══════════════════════════════

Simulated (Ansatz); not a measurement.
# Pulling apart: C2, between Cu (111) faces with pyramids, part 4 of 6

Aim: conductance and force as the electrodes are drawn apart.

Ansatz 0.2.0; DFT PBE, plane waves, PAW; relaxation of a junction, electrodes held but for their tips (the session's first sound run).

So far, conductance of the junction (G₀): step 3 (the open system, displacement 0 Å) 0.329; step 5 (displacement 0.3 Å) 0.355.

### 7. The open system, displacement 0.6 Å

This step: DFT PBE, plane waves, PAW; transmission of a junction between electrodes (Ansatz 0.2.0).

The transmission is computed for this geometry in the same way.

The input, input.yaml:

══════════════════════════════

> _ASSIGNMENT_
Leave out every line above except those from the line with "Ansatz 0.2.0; DFT" up to and including the line with "The transmission is", and copy those exactly.

> _RESPONSE BOX_
Ansatz 0.2.0; DFT PBE, plane waves, PAW; relaxation of a junction, electrodes held but for their tips (the session's first sound run).

So far, conductance of the junction (G₀): step 3 (the open system, displacement 0 Å) 0.329; step 5 (displacement 0.3 Å) 0.355.

### 7. The open system, displacement 0.6 Å

This step: DFT PBE, plane waves, PAW; transmission of a junction between electrodes (Ansatz 0.2.0).

The transmission is computed for this geometry in the same way.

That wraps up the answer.